» **Data extracts**:
++++++++++++++++++++

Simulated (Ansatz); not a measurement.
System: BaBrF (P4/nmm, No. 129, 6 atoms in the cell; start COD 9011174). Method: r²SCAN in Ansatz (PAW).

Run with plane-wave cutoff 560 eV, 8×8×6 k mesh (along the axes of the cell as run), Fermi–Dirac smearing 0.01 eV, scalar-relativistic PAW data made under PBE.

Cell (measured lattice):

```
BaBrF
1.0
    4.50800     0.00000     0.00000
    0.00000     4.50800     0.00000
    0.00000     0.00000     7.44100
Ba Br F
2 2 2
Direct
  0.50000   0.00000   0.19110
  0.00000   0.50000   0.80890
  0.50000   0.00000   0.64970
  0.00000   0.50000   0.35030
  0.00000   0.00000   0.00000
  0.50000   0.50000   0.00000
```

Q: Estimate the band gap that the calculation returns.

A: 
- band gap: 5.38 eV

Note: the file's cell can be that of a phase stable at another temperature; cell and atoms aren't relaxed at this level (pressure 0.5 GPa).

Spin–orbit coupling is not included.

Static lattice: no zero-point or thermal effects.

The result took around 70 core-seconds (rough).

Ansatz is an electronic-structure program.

++++++++++++++++++++

When you retype the data above, start at its first line, stop after the line containing "The result took", and leave out everything else.

» **Written response**:
Simulated (Ansatz); not a measurement.
System: BaBrF (P4/nmm, No. 129, 6 atoms in the cell; start COD 9011174). Method: r²SCAN in Ansatz (PAW).

Run with plane-wave cutoff 560 eV, 8×8×6 k mesh (along the axes of the cell as run), Fermi–Dirac smearing 0.01 eV, scalar-relativistic PAW data made under PBE.

Cell (measured lattice):

```
BaBrF
1.0
    4.50800     0.00000     0.00000
    0.00000     4.50800     0.00000
    0.00000     0.00000     7.44100
Ba Br F
2 2 2
Direct
  0.50000   0.00000   0.19110
  0.00000   0.50000   0.80890
  0.50000   0.00000   0.64970
  0.00000   0.50000   0.35030
  0.00000   0.00000   0.00000
  0.50000   0.50000   0.00000
```

Q: Estimate the band gap that the calculation returns.

A: 
- band gap: 5.38 eV

Note: the file's cell can be that of a phase stable at another temperature; cell and atoms aren't relaxed at this level (pressure 0.5 GPa).

Spin–orbit coupling is not included.

Static lattice: no zero-point or thermal effects.

The result took around 70 core-seconds (rough).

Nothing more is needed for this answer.